━━━━━━━━
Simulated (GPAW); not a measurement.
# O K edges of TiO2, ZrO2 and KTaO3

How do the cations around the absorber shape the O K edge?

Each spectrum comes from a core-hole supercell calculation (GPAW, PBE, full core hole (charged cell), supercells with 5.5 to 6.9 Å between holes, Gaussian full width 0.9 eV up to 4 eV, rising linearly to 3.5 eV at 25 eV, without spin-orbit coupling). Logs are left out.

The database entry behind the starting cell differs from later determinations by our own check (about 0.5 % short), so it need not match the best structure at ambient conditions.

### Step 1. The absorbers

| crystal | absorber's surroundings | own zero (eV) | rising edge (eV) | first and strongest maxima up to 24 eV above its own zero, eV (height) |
━━━━━━━━

- **Task item**
All the material, top to bottom: write it out again precisely.

- **Task answer**
Simulated (GPAW); not a measurement.
# O K edges of TiO2, ZrO2 and KTaO3

How do the cations around the absorber shape the O K edge?

Each spectrum comes from a core-hole supercell calculation (GPAW, PBE, full core hole (charged cell), supercells with 5.5 to 6.9 Å between holes, Gaussian full width 0.9 eV up to 4 eV, rising linearly to 3.5 eV at 25 eV, without spin-orbit coupling). Logs are left out.

The database entry behind the starting cell differs from later determinations by our own check (about 0.5 % short), so it need not match the best structure at ambient conditions.

### Step 1. The absorbers

| crystal | absorber's surroundings | own zero (eV) | rising edge (eV) | first and strongest maxima up to 24 eV above its own zero, eV (height) |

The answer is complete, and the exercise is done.